*** Listed entries Section Begins ***

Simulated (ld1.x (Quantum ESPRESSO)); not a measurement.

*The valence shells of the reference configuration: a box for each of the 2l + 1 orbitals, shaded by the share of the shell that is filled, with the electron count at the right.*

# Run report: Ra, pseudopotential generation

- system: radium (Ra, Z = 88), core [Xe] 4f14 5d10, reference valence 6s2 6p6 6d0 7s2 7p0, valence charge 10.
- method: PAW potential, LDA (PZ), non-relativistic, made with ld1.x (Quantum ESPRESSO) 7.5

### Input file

*** Listed entries Section Ends ***

- Work order: Extract every entry above as it appears.

- Answer area:
Simulated (ld1.x (Quantum ESPRESSO)); not a measurement.

*The valence shells of the reference configuration: a box for each of the 2l + 1 orbitals, shaded by the share of the shell that is filled, with the electron count at the right.*

# Run report: Ra, pseudopotential generation

- system: radium (Ra, Z = 88), core [Xe] 4f14 5d10, reference valence 6s2 6p6 6d0 7s2 7p0, valence charge 10.
- method: PAW potential, LDA (PZ), non-relativistic, made with ld1.x (Quantum ESPRESSO) 7.5

### Input file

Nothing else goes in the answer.